____ Information provided
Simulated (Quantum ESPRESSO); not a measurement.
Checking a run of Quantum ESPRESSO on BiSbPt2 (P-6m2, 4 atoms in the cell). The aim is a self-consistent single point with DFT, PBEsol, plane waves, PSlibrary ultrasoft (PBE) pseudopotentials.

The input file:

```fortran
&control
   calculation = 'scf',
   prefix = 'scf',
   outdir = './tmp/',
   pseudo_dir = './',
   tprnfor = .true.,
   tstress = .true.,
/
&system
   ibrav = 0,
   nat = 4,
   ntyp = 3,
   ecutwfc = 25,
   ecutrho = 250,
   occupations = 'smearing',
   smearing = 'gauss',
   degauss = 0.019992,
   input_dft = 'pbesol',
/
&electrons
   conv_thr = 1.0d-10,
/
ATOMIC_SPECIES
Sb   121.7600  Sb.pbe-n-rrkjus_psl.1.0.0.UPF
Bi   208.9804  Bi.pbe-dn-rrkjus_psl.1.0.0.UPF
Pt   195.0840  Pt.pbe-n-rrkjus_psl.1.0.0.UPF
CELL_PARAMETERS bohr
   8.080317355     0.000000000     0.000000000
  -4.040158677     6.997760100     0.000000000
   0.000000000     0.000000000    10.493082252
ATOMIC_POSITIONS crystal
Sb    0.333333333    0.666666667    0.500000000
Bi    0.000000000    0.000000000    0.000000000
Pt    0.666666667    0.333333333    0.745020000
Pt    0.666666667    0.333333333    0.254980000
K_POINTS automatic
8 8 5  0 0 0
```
________

→ **Task item**
Each record needs to be duplicated exactly.

→ **Answer space**
Simulated (Quantum ESPRESSO); not a measurement.
Checking a run of Quantum ESPRESSO on BiSbPt2 (P-6m2, 4 atoms in the cell). The aim is a self-consistent single point with DFT, PBEsol, plane waves, PSlibrary ultrasoft (PBE) pseudopotentials.

The input file:

```fortran
&control
   calculation = 'scf',
   prefix = 'scf',
   outdir = './tmp/',
   pseudo_dir = './',
   tprnfor = .true.,
   tstress = .true.,
/
&system
   ibrav = 0,
   nat = 4,
   ntyp = 3,
   ecutwfc = 25,
   ecutrho = 250,
   occupations = 'smearing',
   smearing = 'gauss',
   degauss = 0.019992,
   input_dft = 'pbesol',
/
&electrons
   conv_thr = 1.0d-10,
/
ATOMIC_SPECIES
Sb   121.7600  Sb.pbe-n-rrkjus_psl.1.0.0.UPF
Bi   208.9804  Bi.pbe-dn-rrkjus_psl.1.0.0.UPF
Pt   195.0840  Pt.pbe-n-rrkjus_psl.1.0.0.UPF
CELL_PARAMETERS bohr
   8.080317355     0.000000000     0.000000000
  -4.040158677     6.997760100     0.000000000
   0.000000000     0.000000000    10.493082252
ATOMIC_POSITIONS crystal
Sb    0.333333333    0.666666667    0.500000000
Bi    0.000000000    0.000000000    0.000000000
Pt    0.666666667    0.333333333    0.745020000
Pt    0.666666667    0.333333333    0.254980000
K_POINTS automatic
8 8 5  0 0 0
```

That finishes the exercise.